> [Listed entries]:
*** Begin section ***

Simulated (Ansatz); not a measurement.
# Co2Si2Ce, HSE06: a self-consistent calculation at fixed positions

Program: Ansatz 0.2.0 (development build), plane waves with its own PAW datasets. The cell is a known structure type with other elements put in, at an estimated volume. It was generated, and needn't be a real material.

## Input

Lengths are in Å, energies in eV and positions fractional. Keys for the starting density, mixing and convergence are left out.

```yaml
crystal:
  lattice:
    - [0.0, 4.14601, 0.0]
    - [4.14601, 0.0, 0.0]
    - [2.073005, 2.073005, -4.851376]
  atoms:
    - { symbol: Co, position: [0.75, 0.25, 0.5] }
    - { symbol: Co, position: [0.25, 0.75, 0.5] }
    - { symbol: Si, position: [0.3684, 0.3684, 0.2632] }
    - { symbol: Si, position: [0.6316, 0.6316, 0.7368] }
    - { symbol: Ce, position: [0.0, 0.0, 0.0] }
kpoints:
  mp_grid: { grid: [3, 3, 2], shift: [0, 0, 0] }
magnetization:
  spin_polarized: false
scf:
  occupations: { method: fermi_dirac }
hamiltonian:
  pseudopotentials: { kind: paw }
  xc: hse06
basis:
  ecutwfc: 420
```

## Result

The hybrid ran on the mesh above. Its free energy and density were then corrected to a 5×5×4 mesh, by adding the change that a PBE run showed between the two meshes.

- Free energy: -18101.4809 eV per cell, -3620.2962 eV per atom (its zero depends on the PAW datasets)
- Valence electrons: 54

*** End section ***

Write out exactly the lines from the beginning of the material above through the line with "The hybrid ran", including both and omitting all others.

Simulated (Ansatz); not a measurement.
# Co2Si2Ce, HSE06: a self-consistent calculation at fixed positions

Program: Ansatz 0.2.0 (development build), plane waves with its own PAW datasets. The cell is a known structure type with other elements put in, at an estimated volume. It was generated, and needn't be a real material.

## Input

Lengths are in Å, energies in eV and positions fractional. Keys for the starting density, mixing and convergence are left out.

```yaml
crystal:
  lattice:
    - [0.0, 4.14601, 0.0]
    - [4.14601, 0.0, 0.0]
    - [2.073005, 2.073005, -4.851376]
  atoms:
    - { symbol: Co, position: [0.75, 0.25, 0.5] }
    - { symbol: Co, position: [0.25, 0.75, 0.5] }
    - { symbol: Si, position: [0.3684, 0.3684, 0.2632] }
    - { symbol: Si, position: [0.6316, 0.6316, 0.7368] }
    - { symbol: Ce, position: [0.0, 0.0, 0.0] }
kpoints:
  mp_grid: { grid: [3, 3, 2], shift: [0, 0, 0] }
magnetization:
  spin_polarized: false
scf:
  occupations: { method: fermi_dirac }
hamiltonian:
  pseudopotentials: { kind: paw }
  xc: hse06
basis:
  ecutwfc: 420
```

## Result

The hybrid ran on the mesh above. Its free energy and density were then corrected to a 5×5×4 mesh, by adding the change that a PBE run showed between the two meshes.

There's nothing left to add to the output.